* * * * * * *
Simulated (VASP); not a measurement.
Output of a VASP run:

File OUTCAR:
* * * * * * *

• Brief:
Copy every line of the records word for word.

• Task answer:
Simulated (VASP); not a measurement.
Output of a VASP run:

File OUTCAR:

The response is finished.